- _WORK TASK_
In the listing below, the line containing "They agree on" marks the end; copy exactly every line from the first through that one.

- _EXTRACTED ENTRIES_
BEGIN
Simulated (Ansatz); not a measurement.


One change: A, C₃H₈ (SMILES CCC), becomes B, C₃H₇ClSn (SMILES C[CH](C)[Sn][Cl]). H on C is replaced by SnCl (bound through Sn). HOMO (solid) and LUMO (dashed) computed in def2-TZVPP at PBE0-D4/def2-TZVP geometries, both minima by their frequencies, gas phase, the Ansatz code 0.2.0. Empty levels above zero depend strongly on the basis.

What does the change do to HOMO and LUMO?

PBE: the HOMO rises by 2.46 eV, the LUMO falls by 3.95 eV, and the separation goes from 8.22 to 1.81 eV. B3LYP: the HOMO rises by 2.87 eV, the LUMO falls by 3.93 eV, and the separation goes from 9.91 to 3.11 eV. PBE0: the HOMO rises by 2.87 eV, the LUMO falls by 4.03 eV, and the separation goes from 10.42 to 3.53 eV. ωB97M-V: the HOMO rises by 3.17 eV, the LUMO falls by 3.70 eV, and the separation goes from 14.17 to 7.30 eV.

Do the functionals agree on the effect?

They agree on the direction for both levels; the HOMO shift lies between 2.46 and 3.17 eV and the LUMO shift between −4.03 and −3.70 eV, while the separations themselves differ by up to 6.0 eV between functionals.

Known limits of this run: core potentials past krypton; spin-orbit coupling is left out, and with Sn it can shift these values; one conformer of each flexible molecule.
END

- _EXPECTED ANSWER_
Simulated (Ansatz); not a measurement.


One change: A, C₃H₈ (SMILES CCC), becomes B, C₃H₇ClSn (SMILES C[CH](C)[Sn][Cl]). H on C is replaced by SnCl (bound through Sn). HOMO (solid) and LUMO (dashed) computed in def2-TZVPP at PBE0-D4/def2-TZVP geometries, both minima by their frequencies, gas phase, the Ansatz code 0.2.0. Empty levels above zero depend strongly on the basis.

What does the change do to HOMO and LUMO?

PBE: the HOMO rises by 2.46 eV, the LUMO falls by 3.95 eV, and the separation goes from 8.22 to 1.81 eV. B3LYP: the HOMO rises by 2.87 eV, the LUMO falls by 3.93 eV, and the separation goes from 9.91 to 3.11 eV. PBE0: the HOMO rises by 2.87 eV, the LUMO falls by 4.03 eV, and the separation goes from 10.42 to 3.53 eV. ωB97M-V: the HOMO rises by 3.17 eV, the LUMO falls by 3.70 eV, and the separation goes from 14.17 to 7.30 eV.

Do the functionals agree on the effect?

They agree on the direction for both levels; the HOMO shift lies between 2.46 and 3.17 eV and the LUMO shift between −4.03 and −3.70 eV, while the separations themselves differ by up to 6.0 eV between functionals.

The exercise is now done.